> **Work task**
Copy the lines exactly. Begin at the first line of the data and stop after the line with "One table from".

> **Data supplied**
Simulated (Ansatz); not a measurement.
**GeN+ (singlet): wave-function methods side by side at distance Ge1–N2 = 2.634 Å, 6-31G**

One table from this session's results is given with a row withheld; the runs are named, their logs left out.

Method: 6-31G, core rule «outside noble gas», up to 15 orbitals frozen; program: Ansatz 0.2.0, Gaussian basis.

> **Written answer**
Simulated (Ansatz); not a measurement.
**GeN+ (singlet): wave-function methods side by side at distance Ge1–N2 = 2.634 Å, 6-31G**

One table from this session's results is given with a row withheld; the runs are named, their logs left out.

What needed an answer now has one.